-- SOURCE MATERIAL follows --

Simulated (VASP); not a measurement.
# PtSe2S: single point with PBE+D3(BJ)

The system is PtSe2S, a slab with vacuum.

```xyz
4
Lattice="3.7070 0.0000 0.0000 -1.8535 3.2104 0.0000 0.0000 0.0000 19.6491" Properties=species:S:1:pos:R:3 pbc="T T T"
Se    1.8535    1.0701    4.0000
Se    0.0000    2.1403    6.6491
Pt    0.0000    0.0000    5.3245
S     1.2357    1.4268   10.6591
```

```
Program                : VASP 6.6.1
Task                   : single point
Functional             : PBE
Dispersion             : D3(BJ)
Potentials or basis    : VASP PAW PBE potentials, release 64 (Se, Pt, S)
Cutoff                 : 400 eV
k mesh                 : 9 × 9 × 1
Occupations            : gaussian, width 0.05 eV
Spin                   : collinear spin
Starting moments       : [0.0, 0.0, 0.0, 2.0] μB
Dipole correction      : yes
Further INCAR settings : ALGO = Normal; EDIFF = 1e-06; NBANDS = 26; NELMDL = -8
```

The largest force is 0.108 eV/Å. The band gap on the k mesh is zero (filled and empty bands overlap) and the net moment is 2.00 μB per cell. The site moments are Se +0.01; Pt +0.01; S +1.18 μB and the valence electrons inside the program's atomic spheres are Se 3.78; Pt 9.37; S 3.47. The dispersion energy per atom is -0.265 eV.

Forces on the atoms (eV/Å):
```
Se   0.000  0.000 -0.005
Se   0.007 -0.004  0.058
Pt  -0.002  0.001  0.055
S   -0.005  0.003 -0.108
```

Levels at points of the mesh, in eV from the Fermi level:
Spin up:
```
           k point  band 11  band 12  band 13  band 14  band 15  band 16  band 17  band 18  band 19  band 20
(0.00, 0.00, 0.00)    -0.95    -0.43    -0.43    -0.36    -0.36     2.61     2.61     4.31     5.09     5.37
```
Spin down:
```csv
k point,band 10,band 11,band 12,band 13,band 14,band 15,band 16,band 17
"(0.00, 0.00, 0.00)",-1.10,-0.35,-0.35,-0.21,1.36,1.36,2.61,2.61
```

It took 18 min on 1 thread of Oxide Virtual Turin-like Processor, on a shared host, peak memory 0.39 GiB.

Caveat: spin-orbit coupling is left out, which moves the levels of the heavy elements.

-- SOURCE MATERIAL concluded --

REQUIREMENT: Repeat the records above line by line, from the first line through the line that contains "It took 18 min".

ANSWER SPACE:
Simulated (VASP); not a measurement.
# PtSe2S: single point with PBE+D3(BJ)

The system is PtSe2S, a slab with vacuum.

```xyz
4
Lattice="3.7070 0.0000 0.0000 -1.8535 3.2104 0.0000 0.0000 0.0000 19.6491" Properties=species:S:1:pos:R:3 pbc="T T T"
Se    1.8535    1.0701    4.0000
Se    0.0000    2.1403    6.6491
Pt    0.0000    0.0000    5.3245
S     1.2357    1.4268   10.6591
```

```
Program                : VASP 6.6.1
Task                   : single point
Functional             : PBE
Dispersion             : D3(BJ)
Potentials or basis    : VASP PAW PBE potentials, release 64 (Se, Pt, S)
Cutoff                 : 400 eV
k mesh                 : 9 × 9 × 1
Occupations            : gaussian, width 0.05 eV
Spin                   : collinear spin
Starting moments       : [0.0, 0.0, 0.0, 2.0] μB
Dipole correction      : yes
Further INCAR settings : ALGO = Normal; EDIFF = 1e-06; NBANDS = 26; NELMDL = -8
```

The largest force is 0.108 eV/Å. The band gap on the k mesh is zero (filled and empty bands overlap) and the net moment is 2.00 μB per cell. The site moments are Se +0.01; Pt +0.01; S +1.18 μB and the valence electrons inside the program's atomic spheres are Se 3.78; Pt 9.37; S 3.47. The dispersion energy per atom is -0.265 eV.

Forces on the atoms (eV/Å):
```
Se   0.000  0.000 -0.005
Se   0.007 -0.004  0.058
Pt  -0.002  0.001  0.055
S   -0.005  0.003 -0.108
```

Levels at points of the mesh, in eV from the Fermi level:
Spin up:
```
           k point  band 11  band 12  band 13  band 14  band 15  band 16  band 17  band 18  band 19  band 20
(0.00, 0.00, 0.00)    -0.95    -0.43    -0.43    -0.36    -0.36     2.61     2.61     4.31     5.09     5.37
```
Spin down:
```csv
k point,band 10,band 11,band 12,band 13,band 14,band 15,band 16,band 17
"(0.00, 0.00, 0.00)",-1.10,-0.35,-0.35,-0.21,1.36,1.36,2.61,2.61
```

It took 18 min on 1 thread of Oxide Virtual Turin-like Processor, on a shared host, peak memory 0.39 GiB.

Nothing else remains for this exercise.